## Assignment
Retype word for word the lines of the data below, from the first to the one bearing "A set of self-consistent", with that one included.

Supplied entries section start

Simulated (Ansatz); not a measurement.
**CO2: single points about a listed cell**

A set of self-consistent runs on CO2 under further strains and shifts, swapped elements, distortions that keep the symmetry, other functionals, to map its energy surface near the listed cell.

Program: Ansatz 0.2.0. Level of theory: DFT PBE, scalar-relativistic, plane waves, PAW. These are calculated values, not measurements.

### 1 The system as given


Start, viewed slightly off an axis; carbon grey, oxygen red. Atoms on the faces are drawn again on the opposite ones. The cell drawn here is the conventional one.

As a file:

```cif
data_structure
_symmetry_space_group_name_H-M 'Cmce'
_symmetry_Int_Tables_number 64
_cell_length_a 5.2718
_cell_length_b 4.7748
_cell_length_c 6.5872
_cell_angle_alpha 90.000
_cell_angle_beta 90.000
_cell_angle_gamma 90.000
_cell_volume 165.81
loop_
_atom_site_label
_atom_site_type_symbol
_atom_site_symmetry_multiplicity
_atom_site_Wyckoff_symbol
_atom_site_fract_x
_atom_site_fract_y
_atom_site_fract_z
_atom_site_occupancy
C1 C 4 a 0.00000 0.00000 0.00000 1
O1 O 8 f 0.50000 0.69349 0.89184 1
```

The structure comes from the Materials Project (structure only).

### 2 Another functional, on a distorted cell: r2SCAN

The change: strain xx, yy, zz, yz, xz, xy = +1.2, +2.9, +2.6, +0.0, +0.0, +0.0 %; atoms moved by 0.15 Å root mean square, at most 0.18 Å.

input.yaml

Supplied entries section end

## Written solution
Simulated (Ansatz); not a measurement.
**CO2: single points about a listed cell**

A set of self-consistent runs on CO2 under further strains and shifts, swapped elements, distortions that keep the symmetry, other functionals, to map its energy surface near the listed cell.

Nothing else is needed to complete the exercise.